_Action item_: Return the full listing, so that each line matches the original exactly.

[[ Data under study, beginning ]]
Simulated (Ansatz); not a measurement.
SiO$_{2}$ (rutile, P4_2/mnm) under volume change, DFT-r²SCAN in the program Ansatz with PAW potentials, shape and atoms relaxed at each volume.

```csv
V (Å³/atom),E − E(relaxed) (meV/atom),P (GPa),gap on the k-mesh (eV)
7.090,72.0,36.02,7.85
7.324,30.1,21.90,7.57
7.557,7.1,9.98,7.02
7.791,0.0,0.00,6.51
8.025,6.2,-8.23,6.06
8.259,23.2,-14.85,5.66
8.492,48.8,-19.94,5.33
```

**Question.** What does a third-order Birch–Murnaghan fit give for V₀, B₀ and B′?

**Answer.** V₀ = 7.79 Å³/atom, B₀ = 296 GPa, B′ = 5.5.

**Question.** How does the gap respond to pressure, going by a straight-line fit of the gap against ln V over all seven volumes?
[[ Data under study, end ]]

_Exercise solution_:
Simulated (Ansatz); not a measurement.
SiO$_{2}$ (rutile, P4_2/mnm) under volume change, DFT-r²SCAN in the program Ansatz with PAW potentials, shape and atoms relaxed at each volume.

```csv
V (Å³/atom),E − E(relaxed) (meV/atom),P (GPa),gap on the k-mesh (eV)
7.090,72.0,36.02,7.85
7.324,30.1,21.90,7.57
7.557,7.1,9.98,7.02
7.791,0.0,0.00,6.51
8.025,6.2,-8.23,6.06
8.259,23.2,-14.85,5.66
8.492,48.8,-19.94,5.33
```

**Question.** What does a third-order Birch–Murnaghan fit give for V₀, B₀ and B′?

**Answer.** V₀ = 7.79 Å³/atom, B₀ = 296 GPa, B′ = 5.5.

**Question.** How does the gap respond to pressure, going by a straight-line fit of the gap against ln V over all seven volumes?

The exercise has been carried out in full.